########

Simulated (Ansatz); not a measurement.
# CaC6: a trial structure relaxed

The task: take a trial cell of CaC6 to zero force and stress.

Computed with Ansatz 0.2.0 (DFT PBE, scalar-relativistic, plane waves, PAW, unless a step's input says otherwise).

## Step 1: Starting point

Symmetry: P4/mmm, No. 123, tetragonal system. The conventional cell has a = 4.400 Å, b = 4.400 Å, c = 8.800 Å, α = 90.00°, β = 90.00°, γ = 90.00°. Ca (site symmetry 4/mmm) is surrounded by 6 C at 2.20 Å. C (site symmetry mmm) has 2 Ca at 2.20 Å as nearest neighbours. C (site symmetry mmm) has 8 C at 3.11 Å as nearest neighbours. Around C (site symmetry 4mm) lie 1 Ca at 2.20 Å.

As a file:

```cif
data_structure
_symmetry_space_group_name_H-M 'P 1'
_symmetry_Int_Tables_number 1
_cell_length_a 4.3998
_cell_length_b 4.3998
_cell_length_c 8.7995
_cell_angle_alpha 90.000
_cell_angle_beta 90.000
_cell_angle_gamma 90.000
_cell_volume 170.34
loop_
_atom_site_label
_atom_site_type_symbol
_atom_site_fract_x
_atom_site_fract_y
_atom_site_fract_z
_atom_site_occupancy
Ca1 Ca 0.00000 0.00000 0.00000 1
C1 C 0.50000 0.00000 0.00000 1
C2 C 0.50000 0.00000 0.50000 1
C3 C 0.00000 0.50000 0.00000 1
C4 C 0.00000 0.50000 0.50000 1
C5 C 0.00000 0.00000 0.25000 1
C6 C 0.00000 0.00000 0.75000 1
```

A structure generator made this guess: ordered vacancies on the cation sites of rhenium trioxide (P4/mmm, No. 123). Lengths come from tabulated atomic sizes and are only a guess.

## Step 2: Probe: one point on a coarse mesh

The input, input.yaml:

########

**Exercise:** Take the line above containing "Computed with Ansatz", the line containing "## Step 2: Probe: one point on a coarse mesh", and all lines in between, and copy them exactly without anything else.

**Reply:**
Computed with Ansatz 0.2.0 (DFT PBE, scalar-relativistic, plane waves, PAW, unless a step's input says otherwise).

## Step 1: Starting point

Symmetry: P4/mmm, No. 123, tetragonal system. The conventional cell has a = 4.400 Å, b = 4.400 Å, c = 8.800 Å, α = 90.00°, β = 90.00°, γ = 90.00°. Ca (site symmetry 4/mmm) is surrounded by 6 C at 2.20 Å. C (site symmetry mmm) has 2 Ca at 2.20 Å as nearest neighbours. C (site symmetry mmm) has 8 C at 3.11 Å as nearest neighbours. Around C (site symmetry 4mm) lie 1 Ca at 2.20 Å.

As a file:

```cif
data_structure
_symmetry_space_group_name_H-M 'P 1'
_symmetry_Int_Tables_number 1
_cell_length_a 4.3998
_cell_length_b 4.3998
_cell_length_c 8.7995
_cell_angle_alpha 90.000
_cell_angle_beta 90.000
_cell_angle_gamma 90.000
_cell_volume 170.34
loop_
_atom_site_label
_atom_site_type_symbol
_atom_site_fract_x
_atom_site_fract_y
_atom_site_fract_z
_atom_site_occupancy
Ca1 Ca 0.00000 0.00000 0.00000 1
C1 C 0.50000 0.00000 0.00000 1
C2 C 0.50000 0.00000 0.50000 1
C3 C 0.00000 0.50000 0.00000 1
C4 C 0.00000 0.50000 0.50000 1
C5 C 0.00000 0.00000 0.25000 1
C6 C 0.00000 0.00000 0.75000 1
```

A structure generator made this guess: ordered vacancies on the cation sites of rhenium trioxide (P4/mmm, No. 123). Lengths come from tabulated atomic sizes and are only a guess.

## Step 2: Probe: one point on a coarse mesh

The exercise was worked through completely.